**Work task:** Take the records below from their first line to the line with "The cell comes", and restate those lines word for word.

**Material shown:**

Start of Block

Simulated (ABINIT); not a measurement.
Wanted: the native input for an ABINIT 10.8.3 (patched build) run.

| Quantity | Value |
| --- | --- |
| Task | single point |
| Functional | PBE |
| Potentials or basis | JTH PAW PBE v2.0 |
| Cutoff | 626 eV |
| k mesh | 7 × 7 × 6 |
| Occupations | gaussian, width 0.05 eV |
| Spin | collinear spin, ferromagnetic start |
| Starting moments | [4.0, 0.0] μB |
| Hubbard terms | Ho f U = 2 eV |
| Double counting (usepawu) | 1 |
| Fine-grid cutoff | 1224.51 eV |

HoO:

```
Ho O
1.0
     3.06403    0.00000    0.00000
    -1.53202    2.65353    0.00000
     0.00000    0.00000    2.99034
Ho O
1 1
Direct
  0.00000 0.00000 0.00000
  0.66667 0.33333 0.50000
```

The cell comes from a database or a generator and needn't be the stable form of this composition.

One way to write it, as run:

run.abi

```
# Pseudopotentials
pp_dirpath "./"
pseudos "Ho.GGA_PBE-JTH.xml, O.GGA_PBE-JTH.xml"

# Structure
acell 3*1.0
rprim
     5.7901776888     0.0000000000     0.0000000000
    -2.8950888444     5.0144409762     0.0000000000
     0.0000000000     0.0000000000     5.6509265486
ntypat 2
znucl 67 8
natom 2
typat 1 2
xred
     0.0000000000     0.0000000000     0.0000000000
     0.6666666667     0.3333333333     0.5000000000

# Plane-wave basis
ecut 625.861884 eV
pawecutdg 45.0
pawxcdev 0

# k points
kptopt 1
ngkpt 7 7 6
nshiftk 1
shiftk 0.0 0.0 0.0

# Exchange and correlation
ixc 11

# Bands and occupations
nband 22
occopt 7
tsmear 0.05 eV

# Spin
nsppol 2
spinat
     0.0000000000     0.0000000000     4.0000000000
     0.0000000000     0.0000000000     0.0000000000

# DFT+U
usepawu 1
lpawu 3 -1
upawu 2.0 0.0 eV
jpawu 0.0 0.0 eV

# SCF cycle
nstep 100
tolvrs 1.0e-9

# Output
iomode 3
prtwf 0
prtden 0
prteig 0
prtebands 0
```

End of Block

**Problem solution:**
Simulated (ABINIT); not a measurement.
Wanted: the native input for an ABINIT 10.8.3 (patched build) run.

| Quantity | Value |
| --- | --- |
| Task | single point |
| Functional | PBE |
| Potentials or basis | JTH PAW PBE v2.0 |
| Cutoff | 626 eV |
| k mesh | 7 × 7 × 6 |
| Occupations | gaussian, width 0.05 eV |
| Spin | collinear spin, ferromagnetic start |
| Starting moments | [4.0, 0.0] μB |
| Hubbard terms | Ho f U = 2 eV |
| Double counting (usepawu) | 1 |
| Fine-grid cutoff | 1224.51 eV |

HoO:

```
Ho O
1.0
     3.06403    0.00000    0.00000
    -1.53202    2.65353    0.00000
     0.00000    0.00000    2.99034
Ho O
1 1
Direct
  0.00000 0.00000 0.00000
  0.66667 0.33333 0.50000
```

The cell comes from a database or a generator and needn't be the stable form of this composition.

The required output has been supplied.